Print, exactly as written, every line from the first line of the records below through the line containing "Output of the", and nothing further.

⁂

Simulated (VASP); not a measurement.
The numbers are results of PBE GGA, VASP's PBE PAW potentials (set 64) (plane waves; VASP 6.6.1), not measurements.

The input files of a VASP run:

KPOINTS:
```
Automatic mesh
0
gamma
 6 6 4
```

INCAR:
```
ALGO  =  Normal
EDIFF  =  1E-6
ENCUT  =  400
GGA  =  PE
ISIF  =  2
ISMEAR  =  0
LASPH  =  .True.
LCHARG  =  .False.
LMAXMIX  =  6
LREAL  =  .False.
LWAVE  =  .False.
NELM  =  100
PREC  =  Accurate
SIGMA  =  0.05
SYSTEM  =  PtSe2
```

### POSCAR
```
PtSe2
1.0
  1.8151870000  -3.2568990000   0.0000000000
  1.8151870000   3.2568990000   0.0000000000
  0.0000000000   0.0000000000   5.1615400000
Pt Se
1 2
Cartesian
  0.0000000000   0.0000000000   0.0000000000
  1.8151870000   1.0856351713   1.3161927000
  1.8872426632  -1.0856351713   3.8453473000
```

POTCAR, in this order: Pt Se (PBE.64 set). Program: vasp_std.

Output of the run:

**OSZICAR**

⁂

Solution:
Simulated (VASP); not a measurement.
The numbers are results of PBE GGA, VASP's PBE PAW potentials (set 64) (plane waves; VASP 6.6.1), not measurements.

The input files of a VASP run:

KPOINTS:
```
Automatic mesh
0
gamma
 6 6 4
```

INCAR:
```
ALGO  =  Normal
EDIFF  =  1E-6
ENCUT  =  400
GGA  =  PE
ISIF  =  2
ISMEAR  =  0
LASPH  =  .True.
LCHARG  =  .False.
LMAXMIX  =  6
LREAL  =  .False.
LWAVE  =  .False.
NELM  =  100
PREC  =  Accurate
SIGMA  =  0.05
SYSTEM  =  PtSe2
```

### POSCAR
```
PtSe2
1.0
  1.8151870000  -3.2568990000   0.0000000000
  1.8151870000   3.2568990000   0.0000000000
  0.0000000000   0.0000000000   5.1615400000
Pt Se
1 2
Cartesian
  0.0000000000   0.0000000000   0.0000000000
  1.8151870000   1.0856351713   1.3161927000
  1.8872426632  -1.0856351713   3.8453473000
```

POTCAR, in this order: Pt Se (PBE.64 set). Program: vasp_std.

Output of the run:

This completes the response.